» **DATA LISTING**
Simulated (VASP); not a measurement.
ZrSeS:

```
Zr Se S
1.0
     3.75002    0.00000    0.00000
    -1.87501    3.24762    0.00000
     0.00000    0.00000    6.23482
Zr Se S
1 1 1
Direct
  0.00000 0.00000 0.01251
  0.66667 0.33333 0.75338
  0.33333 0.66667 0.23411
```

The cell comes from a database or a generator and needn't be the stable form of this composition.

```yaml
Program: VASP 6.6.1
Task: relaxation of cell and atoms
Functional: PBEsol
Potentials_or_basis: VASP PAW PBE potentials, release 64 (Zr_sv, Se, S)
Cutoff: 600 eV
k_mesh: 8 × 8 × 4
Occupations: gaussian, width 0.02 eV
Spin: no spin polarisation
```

» **ASSIGNMENT**
Return the listing above exactly, line for line.

» **WRITTEN ANSWER**
Simulated (VASP); not a measurement.
ZrSeS:

```
Zr Se S
1.0
     3.75002    0.00000    0.00000
    -1.87501    3.24762    0.00000
     0.00000    0.00000    6.23482
Zr Se S
1 1 1
Direct
  0.00000 0.00000 0.01251
  0.66667 0.33333 0.75338
  0.33333 0.66667 0.23411
```

The cell comes from a database or a generator and needn't be the stable form of this composition.

```yaml
Program: VASP 6.6.1
Task: relaxation of cell and atoms
Functional: PBEsol
Potentials_or_basis: VASP PAW PBE potentials, release 64 (Zr_sv, Se, S)
Cutoff: 600 eV
k_mesh: 8 × 8 × 4
Occupations: gaussian, width 0.02 eV
Spin: no spin polarisation
```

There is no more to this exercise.